Assigned task »
For the entries below, repeat exactly each line starting with the one that contains "Program: Ansatz 0.2.0." and going on through the one that contains "### 1. The structure", and no others.

[Provided data — start]

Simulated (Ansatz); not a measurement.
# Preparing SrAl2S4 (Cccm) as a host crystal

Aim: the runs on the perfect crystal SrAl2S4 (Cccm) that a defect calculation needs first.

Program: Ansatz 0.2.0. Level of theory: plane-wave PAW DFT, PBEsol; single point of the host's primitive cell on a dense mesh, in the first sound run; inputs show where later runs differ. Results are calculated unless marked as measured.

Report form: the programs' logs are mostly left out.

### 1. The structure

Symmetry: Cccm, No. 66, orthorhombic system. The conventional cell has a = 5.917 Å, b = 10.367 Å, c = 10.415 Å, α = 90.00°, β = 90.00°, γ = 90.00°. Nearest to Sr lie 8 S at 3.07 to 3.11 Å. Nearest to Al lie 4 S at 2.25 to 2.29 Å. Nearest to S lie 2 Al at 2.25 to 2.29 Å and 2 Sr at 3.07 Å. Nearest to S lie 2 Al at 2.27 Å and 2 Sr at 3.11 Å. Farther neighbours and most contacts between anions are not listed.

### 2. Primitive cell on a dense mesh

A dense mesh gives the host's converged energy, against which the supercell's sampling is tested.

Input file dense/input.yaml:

[Provided data — finish]

Answer space »
Program: Ansatz 0.2.0. Level of theory: plane-wave PAW DFT, PBEsol; single point of the host's primitive cell on a dense mesh, in the first sound run; inputs show where later runs differ. Results are calculated unless marked as measured.

Report form: the programs' logs are mostly left out.

### 1. The structure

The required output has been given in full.